(WORK INSTRUCTION) Every line in the data below from the one containing "## Step 1: Starting point" down to the one containing "## Step 2: Bands, states and charges", both included, must be retyped exactly; no other line is to appear.

(INFORMATION)
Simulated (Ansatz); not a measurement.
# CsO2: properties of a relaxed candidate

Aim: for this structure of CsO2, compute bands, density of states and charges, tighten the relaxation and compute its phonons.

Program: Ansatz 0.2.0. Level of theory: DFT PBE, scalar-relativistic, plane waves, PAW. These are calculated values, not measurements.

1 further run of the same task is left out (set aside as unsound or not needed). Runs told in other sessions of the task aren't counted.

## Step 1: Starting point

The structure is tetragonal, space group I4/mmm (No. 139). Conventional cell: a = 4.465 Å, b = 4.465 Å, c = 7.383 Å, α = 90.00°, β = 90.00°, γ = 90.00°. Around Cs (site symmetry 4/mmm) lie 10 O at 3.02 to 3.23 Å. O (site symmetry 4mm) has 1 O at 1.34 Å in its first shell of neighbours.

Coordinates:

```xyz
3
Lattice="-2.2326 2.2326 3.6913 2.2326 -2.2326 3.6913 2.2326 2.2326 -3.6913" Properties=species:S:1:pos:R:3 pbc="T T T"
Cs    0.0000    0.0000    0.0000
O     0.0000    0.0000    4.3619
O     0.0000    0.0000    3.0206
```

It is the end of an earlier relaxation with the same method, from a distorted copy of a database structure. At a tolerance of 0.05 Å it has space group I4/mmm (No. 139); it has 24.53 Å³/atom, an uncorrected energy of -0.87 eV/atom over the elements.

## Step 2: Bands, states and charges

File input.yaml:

(WORKED SOLUTION)
## Step 1: Starting point

The structure is tetragonal, space group I4/mmm (No. 139). Conventional cell: a = 4.465 Å, b = 4.465 Å, c = 7.383 Å, α = 90.00°, β = 90.00°, γ = 90.00°. Around Cs (site symmetry 4/mmm) lie 10 O at 3.02 to 3.23 Å. O (site symmetry 4mm) has 1 O at 1.34 Å in its first shell of neighbours.

Coordinates:

```xyz
3
Lattice="-2.2326 2.2326 3.6913 2.2326 -2.2326 3.6913 2.2326 2.2326 -3.6913" Properties=species:S:1:pos:R:3 pbc="T T T"
Cs    0.0000    0.0000    0.0000
O     0.0000    0.0000    4.3619
O     0.0000    0.0000    3.0206
```

It is the end of an earlier relaxation with the same method, from a distorted copy of a database structure. At a tolerance of 0.05 Å it has space group I4/mmm (No. 139); it has 24.53 Å³/atom, an uncorrected energy of -0.87 eV/atom over the elements.

## Step 2: Bands, states and charges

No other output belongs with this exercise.